Nothing is to be altered. Print each record in full.

☆ ☆ ☆ ☆

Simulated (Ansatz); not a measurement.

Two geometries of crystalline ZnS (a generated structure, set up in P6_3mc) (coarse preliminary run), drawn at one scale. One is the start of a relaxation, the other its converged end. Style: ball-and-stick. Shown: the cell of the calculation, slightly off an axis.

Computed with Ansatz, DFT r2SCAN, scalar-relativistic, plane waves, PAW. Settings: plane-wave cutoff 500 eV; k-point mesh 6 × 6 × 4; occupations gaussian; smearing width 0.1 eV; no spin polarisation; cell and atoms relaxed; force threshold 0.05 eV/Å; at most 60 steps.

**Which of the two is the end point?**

☆ ☆ ☆ ☆

> [EXERCISE RESULT]:
Simulated (Ansatz); not a measurement.

Two geometries of crystalline ZnS (a generated structure, set up in P6_3mc) (coarse preliminary run), drawn at one scale. One is the start of a relaxation, the other its converged end. Style: ball-and-stick. Shown: the cell of the calculation, slightly off an axis.

Computed with Ansatz, DFT r2SCAN, scalar-relativistic, plane waves, PAW. Settings: plane-wave cutoff 500 eV; k-point mesh 6 × 6 × 4; occupations gaussian; smearing width 0.1 eV; no spin polarisation; cell and atoms relaxed; force threshold 0.05 eV/Å; at most 60 steps.

**Which of the two is the end point?**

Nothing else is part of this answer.